········
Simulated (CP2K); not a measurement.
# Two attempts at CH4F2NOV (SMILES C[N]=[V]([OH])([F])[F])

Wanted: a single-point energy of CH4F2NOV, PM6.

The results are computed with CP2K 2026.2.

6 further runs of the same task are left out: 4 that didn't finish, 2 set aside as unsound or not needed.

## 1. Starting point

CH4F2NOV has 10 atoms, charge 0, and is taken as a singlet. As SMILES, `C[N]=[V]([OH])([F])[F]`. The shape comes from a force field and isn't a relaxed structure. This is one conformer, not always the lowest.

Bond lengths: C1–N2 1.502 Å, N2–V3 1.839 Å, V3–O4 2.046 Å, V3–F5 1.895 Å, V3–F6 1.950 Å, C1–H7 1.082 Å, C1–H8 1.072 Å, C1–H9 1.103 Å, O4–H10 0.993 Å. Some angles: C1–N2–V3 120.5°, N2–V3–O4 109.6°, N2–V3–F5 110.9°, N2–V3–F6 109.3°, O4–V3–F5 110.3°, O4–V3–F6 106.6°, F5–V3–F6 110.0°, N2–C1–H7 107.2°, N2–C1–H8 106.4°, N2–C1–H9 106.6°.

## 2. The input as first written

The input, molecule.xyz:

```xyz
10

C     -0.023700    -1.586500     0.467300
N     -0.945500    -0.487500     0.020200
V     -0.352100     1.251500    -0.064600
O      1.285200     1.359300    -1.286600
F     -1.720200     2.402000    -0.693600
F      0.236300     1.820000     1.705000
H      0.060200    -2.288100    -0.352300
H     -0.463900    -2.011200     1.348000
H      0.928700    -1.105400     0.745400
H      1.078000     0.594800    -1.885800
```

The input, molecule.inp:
········

### Required action
Only one span is wanted. It runs from the first line of the listing through the line with "## 1. Starting point", and each line must match exactly.

### Worked solution
Simulated (CP2K); not a measurement.
# Two attempts at CH4F2NOV (SMILES C[N]=[V]([OH])([F])[F])

Wanted: a single-point energy of CH4F2NOV, PM6.

The results are computed with CP2K 2026.2.

6 further runs of the same task are left out: 4 that didn't finish, 2 set aside as unsound or not needed.

## 1. Starting point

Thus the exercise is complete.